▸ ACTION ITEM
For this exercise, repeat the listing below from its first line through the line containing "# Ti6Si2C4, PBE: a", exactly as written.

** Opening SUPPLIED INFORMATION block **

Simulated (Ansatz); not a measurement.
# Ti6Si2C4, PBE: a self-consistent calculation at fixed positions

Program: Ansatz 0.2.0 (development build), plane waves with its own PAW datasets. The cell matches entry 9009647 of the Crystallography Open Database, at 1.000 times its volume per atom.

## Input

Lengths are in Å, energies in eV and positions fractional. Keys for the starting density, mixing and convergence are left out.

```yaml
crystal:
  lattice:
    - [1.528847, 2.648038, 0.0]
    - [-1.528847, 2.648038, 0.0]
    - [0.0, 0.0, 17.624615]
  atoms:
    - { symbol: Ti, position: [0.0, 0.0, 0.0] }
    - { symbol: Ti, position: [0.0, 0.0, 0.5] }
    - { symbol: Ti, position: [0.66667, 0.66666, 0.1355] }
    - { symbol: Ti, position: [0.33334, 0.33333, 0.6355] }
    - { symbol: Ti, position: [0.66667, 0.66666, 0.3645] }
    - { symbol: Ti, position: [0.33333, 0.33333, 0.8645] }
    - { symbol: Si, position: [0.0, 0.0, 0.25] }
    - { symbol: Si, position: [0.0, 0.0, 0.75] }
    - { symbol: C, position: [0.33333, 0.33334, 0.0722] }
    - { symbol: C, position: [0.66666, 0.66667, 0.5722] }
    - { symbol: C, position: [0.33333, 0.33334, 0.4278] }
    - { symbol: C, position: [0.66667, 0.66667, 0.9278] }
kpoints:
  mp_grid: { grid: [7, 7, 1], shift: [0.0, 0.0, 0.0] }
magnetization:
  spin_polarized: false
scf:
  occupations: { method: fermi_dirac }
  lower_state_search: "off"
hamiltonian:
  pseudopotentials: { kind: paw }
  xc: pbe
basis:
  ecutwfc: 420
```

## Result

** Closing SUPPLIED INFORMATION block **

▸ RESPONSE AREA
Simulated (Ansatz); not a measurement.
# Ti6Si2C4, PBE: a self-consistent calculation at fixed positions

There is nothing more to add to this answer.